Work instruction: The answer is a stretch of the material below, returned exactly: the line containing "- Energy extrapolated", the line containing "6 | 12.29 |", and all lines between.

________________________
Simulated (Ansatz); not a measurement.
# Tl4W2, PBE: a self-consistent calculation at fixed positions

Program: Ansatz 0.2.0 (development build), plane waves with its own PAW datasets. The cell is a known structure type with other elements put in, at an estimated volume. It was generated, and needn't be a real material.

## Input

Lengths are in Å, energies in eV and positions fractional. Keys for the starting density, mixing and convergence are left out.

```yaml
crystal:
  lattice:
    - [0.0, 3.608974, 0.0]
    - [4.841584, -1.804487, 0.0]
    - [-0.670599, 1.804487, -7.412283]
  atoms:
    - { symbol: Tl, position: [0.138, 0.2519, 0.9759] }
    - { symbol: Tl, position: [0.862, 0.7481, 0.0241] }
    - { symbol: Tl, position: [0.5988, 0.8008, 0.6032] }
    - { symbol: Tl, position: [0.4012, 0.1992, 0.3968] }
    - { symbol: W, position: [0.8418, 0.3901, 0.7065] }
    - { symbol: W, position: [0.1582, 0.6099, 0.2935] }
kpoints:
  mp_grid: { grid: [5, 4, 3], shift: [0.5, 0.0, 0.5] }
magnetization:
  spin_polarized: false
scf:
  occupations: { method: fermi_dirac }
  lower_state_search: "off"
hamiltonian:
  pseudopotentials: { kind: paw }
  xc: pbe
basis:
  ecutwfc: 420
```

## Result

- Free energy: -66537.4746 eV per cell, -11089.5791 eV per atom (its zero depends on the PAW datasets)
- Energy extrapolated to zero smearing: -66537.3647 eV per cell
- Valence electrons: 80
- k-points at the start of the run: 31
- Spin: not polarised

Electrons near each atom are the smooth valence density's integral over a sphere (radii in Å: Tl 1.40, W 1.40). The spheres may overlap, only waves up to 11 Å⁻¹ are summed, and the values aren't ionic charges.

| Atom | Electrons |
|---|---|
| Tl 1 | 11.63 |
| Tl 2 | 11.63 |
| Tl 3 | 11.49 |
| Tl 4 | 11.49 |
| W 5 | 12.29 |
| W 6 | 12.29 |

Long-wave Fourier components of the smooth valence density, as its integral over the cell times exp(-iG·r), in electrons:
________________________

Expected answer:
- Energy extrapolated to zero smearing: -66537.3647 eV per cell
- Valence electrons: 80
- k-points at the start of the run: 31
- Spin: not polarised

Electrons near each atom are the smooth valence density's integral over a sphere (radii in Å: Tl 1.40, W 1.40). The spheres may overlap, only waves up to 11 Å⁻¹ are summed, and the values aren't ionic charges.

| Atom | Electrons |
|---|---|
| Tl 1 | 11.63 |
| Tl 2 | 11.63 |
| Tl 3 | 11.49 |
| Tl 4 | 11.49 |
| W 5 | 12.29 |
| W 6 | 12.29 |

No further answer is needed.